> **Work instruction**:
Repeat every line of the material, character for character.

> **Entries shown**:
————

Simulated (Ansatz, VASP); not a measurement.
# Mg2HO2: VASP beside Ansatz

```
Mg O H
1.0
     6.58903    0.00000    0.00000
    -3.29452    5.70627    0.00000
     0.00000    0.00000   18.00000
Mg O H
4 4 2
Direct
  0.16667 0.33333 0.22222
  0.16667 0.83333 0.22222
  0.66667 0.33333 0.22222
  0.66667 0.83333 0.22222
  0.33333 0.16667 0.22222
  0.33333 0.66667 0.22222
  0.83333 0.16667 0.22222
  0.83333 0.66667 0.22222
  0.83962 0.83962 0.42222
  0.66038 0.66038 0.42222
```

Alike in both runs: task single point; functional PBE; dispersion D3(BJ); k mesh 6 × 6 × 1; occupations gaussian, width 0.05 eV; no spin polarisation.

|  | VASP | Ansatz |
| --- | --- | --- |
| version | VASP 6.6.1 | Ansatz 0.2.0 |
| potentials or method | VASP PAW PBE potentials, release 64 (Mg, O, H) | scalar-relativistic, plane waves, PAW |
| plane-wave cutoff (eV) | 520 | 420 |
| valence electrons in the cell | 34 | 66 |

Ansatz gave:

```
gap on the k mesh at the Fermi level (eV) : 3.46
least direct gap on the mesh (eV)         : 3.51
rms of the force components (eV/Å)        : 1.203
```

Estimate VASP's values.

————

> **Result**:
Simulated (Ansatz, VASP); not a measurement.
# Mg2HO2: VASP beside Ansatz

```
Mg O H
1.0
     6.58903    0.00000    0.00000
    -3.29452    5.70627    0.00000
     0.00000    0.00000   18.00000
Mg O H
4 4 2
Direct
  0.16667 0.33333 0.22222
  0.16667 0.83333 0.22222
  0.66667 0.33333 0.22222
  0.66667 0.83333 0.22222
  0.33333 0.16667 0.22222
  0.33333 0.66667 0.22222
  0.83333 0.16667 0.22222
  0.83333 0.66667 0.22222
  0.83962 0.83962 0.42222
  0.66038 0.66038 0.42222
```

Alike in both runs: task single point; functional PBE; dispersion D3(BJ); k mesh 6 × 6 × 1; occupations gaussian, width 0.05 eV; no spin polarisation.

|  | VASP | Ansatz |
| --- | --- | --- |
| version | VASP 6.6.1 | Ansatz 0.2.0 |
| potentials or method | VASP PAW PBE potentials, release 64 (Mg, O, H) | scalar-relativistic, plane waves, PAW |
| plane-wave cutoff (eV) | 520 | 420 |
| valence electrons in the cell | 34 | 66 |

Ansatz gave:

```
gap on the k mesh at the Fermi level (eV) : 3.46
least direct gap on the mesh (eV)         : 3.51
rms of the force components (eV/Å)        : 1.203
```

Estimate VASP's values.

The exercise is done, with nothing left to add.